BRIEF - Word by word and line by line, write out all of the records.

DATA FOR ANALYSIS -
=== Section Start ===

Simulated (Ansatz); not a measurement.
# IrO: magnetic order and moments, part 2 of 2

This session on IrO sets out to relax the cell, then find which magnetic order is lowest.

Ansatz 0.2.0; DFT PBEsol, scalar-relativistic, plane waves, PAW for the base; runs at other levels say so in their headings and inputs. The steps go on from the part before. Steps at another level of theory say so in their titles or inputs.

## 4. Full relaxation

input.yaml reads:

=== Section End ===

WRITTEN SOLUTION -
Simulated (Ansatz); not a measurement.
# IrO: magnetic order and moments, part 2 of 2

This session on IrO sets out to relax the cell, then find which magnetic order is lowest.

Ansatz 0.2.0; DFT PBEsol, scalar-relativistic, plane waves, PAW for the base; runs at other levels say so in their headings and inputs. The steps go on from the part before. Steps at another level of theory say so in their titles or inputs.

## 4. Full relaxation

input.yaml reads:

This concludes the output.